• **Provided information**
----------------
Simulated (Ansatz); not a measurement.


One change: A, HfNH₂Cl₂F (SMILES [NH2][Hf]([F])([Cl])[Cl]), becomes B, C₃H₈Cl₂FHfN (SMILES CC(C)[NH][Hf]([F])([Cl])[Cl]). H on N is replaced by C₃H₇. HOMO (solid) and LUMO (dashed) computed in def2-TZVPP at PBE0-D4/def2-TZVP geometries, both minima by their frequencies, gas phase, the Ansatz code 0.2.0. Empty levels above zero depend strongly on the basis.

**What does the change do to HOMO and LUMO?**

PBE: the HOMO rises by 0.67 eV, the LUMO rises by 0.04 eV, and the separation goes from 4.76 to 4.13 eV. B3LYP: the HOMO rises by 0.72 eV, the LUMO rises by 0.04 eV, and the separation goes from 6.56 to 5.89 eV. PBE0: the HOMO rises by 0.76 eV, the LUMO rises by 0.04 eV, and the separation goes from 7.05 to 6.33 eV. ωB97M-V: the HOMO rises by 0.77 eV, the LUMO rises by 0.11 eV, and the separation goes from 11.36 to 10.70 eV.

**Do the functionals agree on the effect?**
----------------

• **Work instruction**
Transcribe, exactly and without additions, the lines of the records above, beginning with the line that contains "HOMO and LUMO?**" and ending with the line that contains "PBE: the HOMO", both included.

• **Task answer**
**What does the change do to HOMO and LUMO?**

PBE: the HOMO rises by 0.67 eV, the LUMO rises by 0.04 eV, and the separation goes from 4.76 to 4.13 eV. B3LYP: the HOMO rises by 0.72 eV, the LUMO rises by 0.04 eV, and the separation goes from 6.56 to 5.89 eV. PBE0: the HOMO rises by 0.76 eV, the LUMO rises by 0.04 eV, and the separation goes from 7.05 to 6.33 eV. ωB97M-V: the HOMO rises by 0.77 eV, the LUMO rises by 0.11 eV, and the separation goes from 11.36 to 10.70 eV.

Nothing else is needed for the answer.